The whole listing below is to be copied exactly.

-------- INFORMATION SUPPLIED
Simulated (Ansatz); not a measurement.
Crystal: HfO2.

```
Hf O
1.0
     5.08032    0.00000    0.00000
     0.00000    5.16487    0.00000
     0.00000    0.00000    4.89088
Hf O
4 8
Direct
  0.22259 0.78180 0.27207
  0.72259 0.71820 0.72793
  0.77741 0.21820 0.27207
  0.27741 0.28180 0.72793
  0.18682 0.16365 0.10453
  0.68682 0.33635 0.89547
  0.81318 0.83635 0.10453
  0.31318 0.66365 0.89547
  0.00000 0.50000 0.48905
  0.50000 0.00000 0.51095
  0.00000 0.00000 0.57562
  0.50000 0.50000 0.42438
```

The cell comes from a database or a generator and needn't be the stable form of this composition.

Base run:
----------------

◆ RESULT
Simulated (Ansatz); not a measurement.
Crystal: HfO2.

```
Hf O
1.0
     5.08032    0.00000    0.00000
     0.00000    5.16487    0.00000
     0.00000    0.00000    4.89088
Hf O
4 8
Direct
  0.22259 0.78180 0.27207
  0.72259 0.71820 0.72793
  0.77741 0.21820 0.27207
  0.27741 0.28180 0.72793
  0.18682 0.16365 0.10453
  0.68682 0.33635 0.89547
  0.81318 0.83635 0.10453
  0.31318 0.66365 0.89547
  0.00000 0.50000 0.48905
  0.50000 0.00000 0.51095
  0.00000 0.00000 0.57562
  0.50000 0.50000 0.42438
```

The cell comes from a database or a generator and needn't be the stable form of this composition.

Base run:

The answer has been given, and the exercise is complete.